Work request: Reproduce word for word the lines between those holding "exits (nm) |" and "1800 | 3900 |", inclusive, and nothing else from the data below.

Extracted information:
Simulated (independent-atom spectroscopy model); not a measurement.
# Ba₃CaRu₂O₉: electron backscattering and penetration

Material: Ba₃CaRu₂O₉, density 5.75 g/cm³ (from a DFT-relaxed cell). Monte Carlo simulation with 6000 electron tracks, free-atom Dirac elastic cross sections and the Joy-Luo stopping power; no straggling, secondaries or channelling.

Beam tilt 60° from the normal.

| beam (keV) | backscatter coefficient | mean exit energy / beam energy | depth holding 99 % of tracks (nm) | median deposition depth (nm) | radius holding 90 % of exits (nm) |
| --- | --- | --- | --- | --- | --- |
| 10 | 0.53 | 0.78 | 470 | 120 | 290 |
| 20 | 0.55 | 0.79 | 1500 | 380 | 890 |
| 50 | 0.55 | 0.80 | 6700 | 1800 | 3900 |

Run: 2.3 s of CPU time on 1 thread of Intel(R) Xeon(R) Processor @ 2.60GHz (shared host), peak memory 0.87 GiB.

Exercise output:
| beam (keV) | backscatter coefficient | mean exit energy / beam energy | depth holding 99 % of tracks (nm) | median deposition depth (nm) | radius holding 90 % of exits (nm) |
| --- | --- | --- | --- | --- | --- |
| 10 | 0.53 | 0.78 | 470 | 120 | 290 |
| 20 | 0.55 | 0.79 | 1500 | 380 | 890 |
| 50 | 0.55 | 0.80 | 6700 | 1800 | 3900 |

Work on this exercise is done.